▶ **ACTION ITEM**:
Your response should consist of the entries below, written out exactly.

--------------------

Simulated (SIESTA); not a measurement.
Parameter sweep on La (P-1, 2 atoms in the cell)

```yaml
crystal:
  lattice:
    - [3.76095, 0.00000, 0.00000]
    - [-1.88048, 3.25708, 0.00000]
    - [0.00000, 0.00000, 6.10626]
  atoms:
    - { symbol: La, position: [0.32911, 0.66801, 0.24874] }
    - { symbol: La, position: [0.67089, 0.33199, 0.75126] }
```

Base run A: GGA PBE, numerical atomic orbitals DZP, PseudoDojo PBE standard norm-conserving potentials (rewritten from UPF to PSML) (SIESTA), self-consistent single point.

--------------------

▶ **REPLY**:
Simulated (SIESTA); not a measurement.
Parameter sweep on La (P-1, 2 atoms in the cell)

```yaml
crystal:
  lattice:
    - [3.76095, 0.00000, 0.00000]
    - [-1.88048, 3.25708, 0.00000]
    - [0.00000, 0.00000, 6.10626]
  atoms:
    - { symbol: La, position: [0.32911, 0.66801, 0.24874] }
    - { symbol: La, position: [0.67089, 0.33199, 0.75126] }
```

Base run A: GGA PBE, numerical atomic orbitals DZP, PseudoDojo PBE standard norm-conserving potentials (rewritten from UPF to PSML) (SIESTA), self-consistent single point.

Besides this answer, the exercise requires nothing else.